+---+

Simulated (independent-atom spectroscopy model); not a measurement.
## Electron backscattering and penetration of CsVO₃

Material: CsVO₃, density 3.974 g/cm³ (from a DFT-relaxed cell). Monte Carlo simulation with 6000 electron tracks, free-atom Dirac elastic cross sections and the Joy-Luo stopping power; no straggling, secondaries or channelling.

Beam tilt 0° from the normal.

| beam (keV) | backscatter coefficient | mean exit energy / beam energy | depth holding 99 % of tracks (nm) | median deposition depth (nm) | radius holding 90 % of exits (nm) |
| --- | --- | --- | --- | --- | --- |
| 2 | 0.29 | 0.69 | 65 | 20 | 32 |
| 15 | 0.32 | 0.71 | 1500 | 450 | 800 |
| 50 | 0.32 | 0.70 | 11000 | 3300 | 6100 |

+---+

*ASSIGNMENT*
Reproduce every record above, word for word.

*TASK RESPONSE*
Simulated (independent-atom spectroscopy model); not a measurement.
## Electron backscattering and penetration of CsVO₃

Material: CsVO₃, density 3.974 g/cm³ (from a DFT-relaxed cell). Monte Carlo simulation with 6000 electron tracks, free-atom Dirac elastic cross sections and the Joy-Luo stopping power; no straggling, secondaries or channelling.

Beam tilt 0° from the normal.

| beam (keV) | backscatter coefficient | mean exit energy / beam energy | depth holding 99 % of tracks (nm) | median deposition depth (nm) | radius holding 90 % of exits (nm) |
| --- | --- | --- | --- | --- | --- |
| 2 | 0.29 | 0.69 | 65 | 20 | 32 |
| 15 | 0.32 | 0.71 | 1500 | 450 | 800 |
| 50 | 0.32 | 0.70 | 11000 | 3300 | 6100 |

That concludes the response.